▶ _Brief_
Without omitting anything, write out the listing below precisely.

*** Records provided Section Begins ***
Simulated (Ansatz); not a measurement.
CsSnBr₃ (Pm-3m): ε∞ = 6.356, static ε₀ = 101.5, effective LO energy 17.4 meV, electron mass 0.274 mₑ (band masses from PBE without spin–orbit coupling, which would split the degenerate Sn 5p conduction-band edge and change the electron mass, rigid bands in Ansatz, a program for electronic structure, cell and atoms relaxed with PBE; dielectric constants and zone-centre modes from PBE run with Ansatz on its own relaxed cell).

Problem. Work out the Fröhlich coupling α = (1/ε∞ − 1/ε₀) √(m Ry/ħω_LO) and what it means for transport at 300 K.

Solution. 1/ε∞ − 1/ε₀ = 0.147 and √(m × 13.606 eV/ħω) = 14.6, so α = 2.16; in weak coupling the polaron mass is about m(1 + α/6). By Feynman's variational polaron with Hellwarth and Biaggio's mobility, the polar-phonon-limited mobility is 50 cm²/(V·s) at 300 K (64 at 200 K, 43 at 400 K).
*** Records provided Section Ends ***

▶ _Exercise response_
Simulated (Ansatz); not a measurement.
CsSnBr₃ (Pm-3m): ε∞ = 6.356, static ε₀ = 101.5, effective LO energy 17.4 meV, electron mass 0.274 mₑ (band masses from PBE without spin–orbit coupling, which would split the degenerate Sn 5p conduction-band edge and change the electron mass, rigid bands in Ansatz, a program for electronic structure, cell and atoms relaxed with PBE; dielectric constants and zone-centre modes from PBE run with Ansatz on its own relaxed cell).

Problem. Work out the Fröhlich coupling α = (1/ε∞ − 1/ε₀) √(m Ry/ħω_LO) and what it means for transport at 300 K.

Solution. 1/ε∞ − 1/ε₀ = 0.147 and √(m × 13.606 eV/ħω) = 14.6, so α = 2.16; in weak coupling the polaron mass is about m(1 + α/6). By Feynman's variational polaron with Hellwarth and Biaggio's mobility, the polar-phonon-limited mobility is 50 cm²/(V·s) at 300 K (64 at 200 K, 43 at 400 K).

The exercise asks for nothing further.